**ENTRIES PROVIDED:**
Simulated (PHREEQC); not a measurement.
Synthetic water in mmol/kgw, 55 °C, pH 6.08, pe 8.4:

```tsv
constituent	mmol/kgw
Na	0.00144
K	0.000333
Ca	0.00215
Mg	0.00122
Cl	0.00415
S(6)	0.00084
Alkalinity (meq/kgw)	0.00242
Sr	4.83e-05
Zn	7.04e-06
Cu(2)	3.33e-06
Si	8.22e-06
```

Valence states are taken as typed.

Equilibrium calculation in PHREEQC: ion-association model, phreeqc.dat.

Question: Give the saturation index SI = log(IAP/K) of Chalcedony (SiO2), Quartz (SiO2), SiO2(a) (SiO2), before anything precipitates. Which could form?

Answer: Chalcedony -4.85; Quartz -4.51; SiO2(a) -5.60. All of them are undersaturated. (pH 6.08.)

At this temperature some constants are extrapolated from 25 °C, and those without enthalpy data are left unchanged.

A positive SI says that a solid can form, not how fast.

**ACTION ITEM:** The response should consist of every record above, reproduced exactly.

**PROBLEM SOLUTION:**
Simulated (PHREEQC); not a measurement.
Synthetic water in mmol/kgw, 55 °C, pH 6.08, pe 8.4:

```tsv
constituent	mmol/kgw
Na	0.00144
K	0.000333
Ca	0.00215
Mg	0.00122
Cl	0.00415
S(6)	0.00084
Alkalinity (meq/kgw)	0.00242
Sr	4.83e-05
Zn	7.04e-06
Cu(2)	3.33e-06
Si	8.22e-06
```

Valence states are taken as typed.

Equilibrium calculation in PHREEQC: ion-association model, phreeqc.dat.

Question: Give the saturation index SI = log(IAP/K) of Chalcedony (SiO2), Quartz (SiO2), SiO2(a) (SiO2), before anything precipitates. Which could form?

Answer: Chalcedony -4.85; Quartz -4.51; SiO2(a) -5.60. All of them are undersaturated. (pH 6.08.)

At this temperature some constants are extrapolated from 25 °C, and those without enthalpy data are left unchanged.

A positive SI says that a solid can form, not how fast.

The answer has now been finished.